[Given data]

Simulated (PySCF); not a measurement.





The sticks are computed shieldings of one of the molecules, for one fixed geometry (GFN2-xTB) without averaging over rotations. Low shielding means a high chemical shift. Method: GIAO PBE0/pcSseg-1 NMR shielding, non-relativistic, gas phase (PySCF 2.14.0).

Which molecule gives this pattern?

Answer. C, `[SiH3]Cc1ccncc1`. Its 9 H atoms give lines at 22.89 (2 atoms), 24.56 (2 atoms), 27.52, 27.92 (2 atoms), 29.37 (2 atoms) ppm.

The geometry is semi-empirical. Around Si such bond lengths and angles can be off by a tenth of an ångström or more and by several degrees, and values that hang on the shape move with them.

[/Given data]

* **Task item**: Down to the last line, restate the records exactly.

* **Answer space**:
Simulated (PySCF); not a measurement.





The sticks are computed shieldings of one of the molecules, for one fixed geometry (GFN2-xTB) without averaging over rotations. Low shielding means a high chemical shift. Method: GIAO PBE0/pcSseg-1 NMR shielding, non-relativistic, gas phase (PySCF 2.14.0).

Which molecule gives this pattern?

Answer. C, `[SiH3]Cc1ccncc1`. Its 9 H atoms give lines at 22.89 (2 atoms), 24.56 (2 atoms), 27.52, 27.92 (2 atoms), 29.37 (2 atoms) ppm.

The geometry is semi-empirical. Around Si such bond lengths and angles can be off by a tenth of an ångström or more and by several degrees, and values that hang on the shape move with them.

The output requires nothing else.